== Segment start ==

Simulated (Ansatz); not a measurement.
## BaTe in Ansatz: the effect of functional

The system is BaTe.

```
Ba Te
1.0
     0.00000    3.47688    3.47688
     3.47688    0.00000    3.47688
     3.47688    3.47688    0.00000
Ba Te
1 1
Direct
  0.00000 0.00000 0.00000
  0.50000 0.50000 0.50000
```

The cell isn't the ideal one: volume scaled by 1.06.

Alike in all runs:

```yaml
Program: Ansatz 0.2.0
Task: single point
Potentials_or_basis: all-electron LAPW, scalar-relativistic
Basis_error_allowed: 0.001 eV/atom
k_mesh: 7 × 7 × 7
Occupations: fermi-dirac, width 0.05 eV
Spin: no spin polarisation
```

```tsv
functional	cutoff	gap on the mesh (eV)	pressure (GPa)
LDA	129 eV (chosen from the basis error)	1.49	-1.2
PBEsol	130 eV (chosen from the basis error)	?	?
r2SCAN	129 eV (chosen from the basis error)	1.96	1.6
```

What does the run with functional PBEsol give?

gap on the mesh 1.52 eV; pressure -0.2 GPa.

== Segment end ==

Work task ::
The records shown above should be given again word for word.

Task output ::
Simulated (Ansatz); not a measurement.
## BaTe in Ansatz: the effect of functional

The system is BaTe.

```
Ba Te
1.0
     0.00000    3.47688    3.47688
     3.47688    0.00000    3.47688
     3.47688    3.47688    0.00000
Ba Te
1 1
Direct
  0.00000 0.00000 0.00000
  0.50000 0.50000 0.50000
```

The cell isn't the ideal one: volume scaled by 1.06.

Alike in all runs:

```yaml
Program: Ansatz 0.2.0
Task: single point
Potentials_or_basis: all-electron LAPW, scalar-relativistic
Basis_error_allowed: 0.001 eV/atom
k_mesh: 7 × 7 × 7
Occupations: fermi-dirac, width 0.05 eV
Spin: no spin polarisation
```

```tsv
functional	cutoff	gap on the mesh (eV)	pressure (GPa)
LDA	129 eV (chosen from the basis error)	1.49	-1.2
PBEsol	130 eV (chosen from the basis error)	?	?
r2SCAN	129 eV (chosen from the basis error)	1.96	1.6
```

What does the run with functional PBEsol give?

gap on the mesh 1.52 eV; pressure -0.2 GPa.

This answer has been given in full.